* Record excerpts:
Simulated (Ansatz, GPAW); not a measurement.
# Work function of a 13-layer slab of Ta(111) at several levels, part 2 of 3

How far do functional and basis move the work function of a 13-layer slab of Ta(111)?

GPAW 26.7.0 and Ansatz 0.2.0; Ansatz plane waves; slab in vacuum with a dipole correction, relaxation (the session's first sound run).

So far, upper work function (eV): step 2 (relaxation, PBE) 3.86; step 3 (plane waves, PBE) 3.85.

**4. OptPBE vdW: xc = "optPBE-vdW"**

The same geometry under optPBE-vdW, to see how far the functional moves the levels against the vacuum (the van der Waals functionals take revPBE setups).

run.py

* Work task: All that is needed is the exact run of lines above from the line containing "# Work function" through the line containing "How far do functional", both of them included.

* Worked solution:
# Work function of a 13-layer slab of Ta(111) at several levels, part 2 of 3

How far do functional and basis move the work function of a 13-layer slab of Ta(111)?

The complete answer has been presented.